Brief: Your answer must be the full set of entries, repeated exactly.

Information:
========================================================================

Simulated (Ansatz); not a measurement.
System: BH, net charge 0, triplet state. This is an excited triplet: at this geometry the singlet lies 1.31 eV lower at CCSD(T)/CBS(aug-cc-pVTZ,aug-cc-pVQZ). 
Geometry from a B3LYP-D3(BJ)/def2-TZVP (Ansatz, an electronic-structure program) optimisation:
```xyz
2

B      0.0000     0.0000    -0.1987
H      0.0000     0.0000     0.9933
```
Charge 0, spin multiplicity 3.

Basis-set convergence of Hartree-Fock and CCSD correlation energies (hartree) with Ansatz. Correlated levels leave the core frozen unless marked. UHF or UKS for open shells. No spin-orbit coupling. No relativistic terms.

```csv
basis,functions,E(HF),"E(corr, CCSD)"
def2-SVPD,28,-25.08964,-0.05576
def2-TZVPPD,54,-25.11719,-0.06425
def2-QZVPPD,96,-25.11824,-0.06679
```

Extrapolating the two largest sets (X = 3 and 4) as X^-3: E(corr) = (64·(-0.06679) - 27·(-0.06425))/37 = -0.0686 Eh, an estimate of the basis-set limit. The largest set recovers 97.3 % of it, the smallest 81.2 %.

========================================================================

Solution:
Simulated (Ansatz); not a measurement.
System: BH, net charge 0, triplet state. This is an excited triplet: at this geometry the singlet lies 1.31 eV lower at CCSD(T)/CBS(aug-cc-pVTZ,aug-cc-pVQZ). 
Geometry from a B3LYP-D3(BJ)/def2-TZVP (Ansatz, an electronic-structure program) optimisation:
```xyz
2

B      0.0000     0.0000    -0.1987
H      0.0000     0.0000     0.9933
```
Charge 0, spin multiplicity 3.

Basis-set convergence of Hartree-Fock and CCSD correlation energies (hartree) with Ansatz. Correlated levels leave the core frozen unless marked. UHF or UKS for open shells. No spin-orbit coupling. No relativistic terms.

```csv
basis,functions,E(HF),"E(corr, CCSD)"
def2-SVPD,28,-25.08964,-0.05576
def2-TZVPPD,54,-25.11719,-0.06425
def2-QZVPPD,96,-25.11824,-0.06679
```

Extrapolating the two largest sets (X = 3 and 4) as X^-3: E(corr) = (64·(-0.06679) - 27·(-0.06425))/37 = -0.0686 Eh, an estimate of the basis-set limit. The largest set recovers 97.3 % of it, the smallest 81.2 %.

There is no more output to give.